* Data extracts *
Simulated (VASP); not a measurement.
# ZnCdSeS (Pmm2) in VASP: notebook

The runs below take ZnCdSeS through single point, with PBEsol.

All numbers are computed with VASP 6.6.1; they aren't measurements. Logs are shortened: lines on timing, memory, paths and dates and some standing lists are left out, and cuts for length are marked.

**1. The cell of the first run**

* Assignment *
Every record must be repeated precisely and in full.

* Expected answer *
Simulated (VASP); not a measurement.
# ZnCdSeS (Pmm2) in VASP: notebook

The runs below take ZnCdSeS through single point, with PBEsol.

All numbers are computed with VASP 6.6.1; they aren't measurements. Logs are shortened: lines on timing, memory, paths and dates and some standing lists are left out, and cuts for length are marked.

**1. The cell of the first run**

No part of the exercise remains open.